==== Dataset content ====

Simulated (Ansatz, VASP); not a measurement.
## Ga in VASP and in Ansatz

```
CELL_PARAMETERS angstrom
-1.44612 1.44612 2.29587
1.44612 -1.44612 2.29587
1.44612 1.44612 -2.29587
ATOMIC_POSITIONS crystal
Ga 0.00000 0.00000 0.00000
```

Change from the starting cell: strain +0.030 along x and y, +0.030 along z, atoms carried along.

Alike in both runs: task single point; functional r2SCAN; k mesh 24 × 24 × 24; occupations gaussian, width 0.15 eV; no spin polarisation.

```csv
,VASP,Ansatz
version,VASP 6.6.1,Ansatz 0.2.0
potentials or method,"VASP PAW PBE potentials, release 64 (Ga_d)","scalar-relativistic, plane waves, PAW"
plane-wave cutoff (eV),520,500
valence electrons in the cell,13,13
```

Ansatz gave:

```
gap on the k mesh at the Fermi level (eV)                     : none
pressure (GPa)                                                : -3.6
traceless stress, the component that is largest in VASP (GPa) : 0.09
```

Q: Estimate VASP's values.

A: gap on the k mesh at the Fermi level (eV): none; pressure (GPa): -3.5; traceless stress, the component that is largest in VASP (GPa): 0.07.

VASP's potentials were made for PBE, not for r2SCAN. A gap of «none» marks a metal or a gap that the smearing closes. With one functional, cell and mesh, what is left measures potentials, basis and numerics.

====

### Action item
Give back exactly the lines above, from the line containing "Q: Estimate VASP's values." through the line containing "A: gap on the", with both end lines and nothing more.

### Solution
Q: Estimate VASP's values.

A: gap on the k mesh at the Fermi level (eV): none; pressure (GPa): -3.5; traceless stress, the component that is largest in VASP (GPa): 0.07.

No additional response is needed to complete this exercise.